- _Provided material_
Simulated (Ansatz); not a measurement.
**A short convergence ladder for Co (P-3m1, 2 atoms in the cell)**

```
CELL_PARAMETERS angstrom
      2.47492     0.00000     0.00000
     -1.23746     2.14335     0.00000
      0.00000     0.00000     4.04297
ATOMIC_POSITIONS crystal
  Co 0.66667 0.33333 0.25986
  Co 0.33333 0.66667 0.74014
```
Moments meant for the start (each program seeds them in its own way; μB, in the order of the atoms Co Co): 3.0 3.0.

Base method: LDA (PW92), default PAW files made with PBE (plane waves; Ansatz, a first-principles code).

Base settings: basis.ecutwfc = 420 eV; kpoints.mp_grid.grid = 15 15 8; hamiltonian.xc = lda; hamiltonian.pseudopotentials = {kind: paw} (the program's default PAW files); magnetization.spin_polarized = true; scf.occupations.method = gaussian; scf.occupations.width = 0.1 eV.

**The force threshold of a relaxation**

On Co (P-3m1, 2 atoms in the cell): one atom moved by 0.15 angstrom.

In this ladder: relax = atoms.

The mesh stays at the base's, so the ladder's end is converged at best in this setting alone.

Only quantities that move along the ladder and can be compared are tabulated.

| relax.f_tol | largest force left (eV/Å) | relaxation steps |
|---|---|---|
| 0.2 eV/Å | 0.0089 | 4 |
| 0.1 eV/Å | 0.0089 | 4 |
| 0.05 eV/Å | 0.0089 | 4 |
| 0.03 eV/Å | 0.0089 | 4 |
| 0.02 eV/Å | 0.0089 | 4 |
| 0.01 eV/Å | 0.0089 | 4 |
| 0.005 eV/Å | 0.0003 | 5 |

- _Required action_
Every entry must be duplicated exactly as it was written.

- _Written answer_
Simulated (Ansatz); not a measurement.
**A short convergence ladder for Co (P-3m1, 2 atoms in the cell)**

```
CELL_PARAMETERS angstrom
      2.47492     0.00000     0.00000
     -1.23746     2.14335     0.00000
      0.00000     0.00000     4.04297
ATOMIC_POSITIONS crystal
  Co 0.66667 0.33333 0.25986
  Co 0.33333 0.66667 0.74014
```
Moments meant for the start (each program seeds them in its own way; μB, in the order of the atoms Co Co): 3.0 3.0.

Base method: LDA (PW92), default PAW files made with PBE (plane waves; Ansatz, a first-principles code).

Base settings: basis.ecutwfc = 420 eV; kpoints.mp_grid.grid = 15 15 8; hamiltonian.xc = lda; hamiltonian.pseudopotentials = {kind: paw} (the program's default PAW files); magnetization.spin_polarized = true; scf.occupations.method = gaussian; scf.occupations.width = 0.1 eV.

**The force threshold of a relaxation**

On Co (P-3m1, 2 atoms in the cell): one atom moved by 0.15 angstrom.

In this ladder: relax = atoms.

The mesh stays at the base's, so the ladder's end is converged at best in this setting alone.

Only quantities that move along the ladder and can be compared are tabulated.

| relax.f_tol | largest force left (eV/Å) | relaxation steps |
|---|---|---|
| 0.2 eV/Å | 0.0089 | 4 |
| 0.1 eV/Å | 0.0089 | 4 |
| 0.05 eV/Å | 0.0089 | 4 |
| 0.03 eV/Å | 0.0089 | 4 |
| 0.02 eV/Å | 0.0089 | 4 |
| 0.01 eV/Å | 0.0089 | 4 |
| 0.005 eV/Å | 0.0003 | 5 |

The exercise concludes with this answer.